- - -

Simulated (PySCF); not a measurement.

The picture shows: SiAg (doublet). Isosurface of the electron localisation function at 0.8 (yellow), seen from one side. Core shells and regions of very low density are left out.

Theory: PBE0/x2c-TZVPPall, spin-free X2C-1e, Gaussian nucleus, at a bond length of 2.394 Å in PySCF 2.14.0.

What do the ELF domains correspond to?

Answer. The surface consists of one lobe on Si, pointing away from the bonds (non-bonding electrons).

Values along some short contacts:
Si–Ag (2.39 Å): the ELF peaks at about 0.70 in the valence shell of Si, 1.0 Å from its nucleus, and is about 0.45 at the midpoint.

- - -

From the first line of the listing above through the line that contains "Values along some", retype every line exactly, and write nothing else.

Simulated (PySCF); not a measurement.

The picture shows: SiAg (doublet). Isosurface of the electron localisation function at 0.8 (yellow), seen from one side. Core shells and regions of very low density are left out.

Theory: PBE0/x2c-TZVPPall, spin-free X2C-1e, Gaussian nucleus, at a bond length of 2.394 Å in PySCF 2.14.0.

What do the ELF domains correspond to?

Answer. The surface consists of one lobe on Si, pointing away from the bonds (non-bonding electrons).

Values along some short contacts:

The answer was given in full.